** Data provided follows **
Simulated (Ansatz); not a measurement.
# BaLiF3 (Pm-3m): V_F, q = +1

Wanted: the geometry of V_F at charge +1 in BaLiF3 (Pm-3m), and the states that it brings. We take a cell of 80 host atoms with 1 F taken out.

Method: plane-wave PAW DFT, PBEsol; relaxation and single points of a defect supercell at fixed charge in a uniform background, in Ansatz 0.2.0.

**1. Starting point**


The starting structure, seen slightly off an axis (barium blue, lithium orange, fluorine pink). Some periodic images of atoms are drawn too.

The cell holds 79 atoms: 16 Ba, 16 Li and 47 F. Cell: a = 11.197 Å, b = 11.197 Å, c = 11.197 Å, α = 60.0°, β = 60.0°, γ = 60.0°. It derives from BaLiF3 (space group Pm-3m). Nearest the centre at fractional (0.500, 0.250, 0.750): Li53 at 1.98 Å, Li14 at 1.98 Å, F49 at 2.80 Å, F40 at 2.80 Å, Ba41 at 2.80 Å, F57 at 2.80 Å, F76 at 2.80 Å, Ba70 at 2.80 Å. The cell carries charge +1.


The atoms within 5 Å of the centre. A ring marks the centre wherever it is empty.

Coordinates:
** End of Data provided **

▸ **Requirement**: Up to and including the line with "The atoms within", please return the records exactly, beginning from their first line.

▸ **Exercise response**:
Simulated (Ansatz); not a measurement.
# BaLiF3 (Pm-3m): V_F, q = +1

Wanted: the geometry of V_F at charge +1 in BaLiF3 (Pm-3m), and the states that it brings. We take a cell of 80 host atoms with 1 F taken out.

Method: plane-wave PAW DFT, PBEsol; relaxation and single points of a defect supercell at fixed charge in a uniform background, in Ansatz 0.2.0.

**1. Starting point**


The starting structure, seen slightly off an axis (barium blue, lithium orange, fluorine pink). Some periodic images of atoms are drawn too.

The cell holds 79 atoms: 16 Ba, 16 Li and 47 F. Cell: a = 11.197 Å, b = 11.197 Å, c = 11.197 Å, α = 60.0°, β = 60.0°, γ = 60.0°. It derives from BaLiF3 (space group Pm-3m). Nearest the centre at fractional (0.500, 0.250, 0.750): Li53 at 1.98 Å, Li14 at 1.98 Å, F49 at 2.80 Å, F40 at 2.80 Å, Ba41 at 2.80 Å, F57 at 2.80 Å, F76 at 2.80 Å, Ba70 at 2.80 Å. The cell carries charge +1.


The atoms within 5 Å of the centre. A ring marks the centre wherever it is empty.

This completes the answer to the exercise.